» Extracted information
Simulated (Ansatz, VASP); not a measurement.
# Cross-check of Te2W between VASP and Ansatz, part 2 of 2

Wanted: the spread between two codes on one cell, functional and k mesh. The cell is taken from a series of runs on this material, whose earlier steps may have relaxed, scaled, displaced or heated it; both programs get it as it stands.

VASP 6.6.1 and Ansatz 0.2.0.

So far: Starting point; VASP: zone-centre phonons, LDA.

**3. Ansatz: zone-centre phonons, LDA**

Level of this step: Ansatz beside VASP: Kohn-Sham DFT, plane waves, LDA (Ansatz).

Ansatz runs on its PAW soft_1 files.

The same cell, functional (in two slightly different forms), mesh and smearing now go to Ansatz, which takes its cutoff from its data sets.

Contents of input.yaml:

» Exercise
Repeat, word for word, the lines above between the line holding "Level of this" and the line holding "The same cell, functional", inclusive; omit everything else.

» Task response
Level of this step: Ansatz beside VASP: Kohn-Sham DFT, plane waves, LDA (Ansatz).

Ansatz runs on its PAW soft_1 files.

The same cell, functional (in two slightly different forms), mesh and smearing now go to Ansatz, which takes its cutoff from its data sets.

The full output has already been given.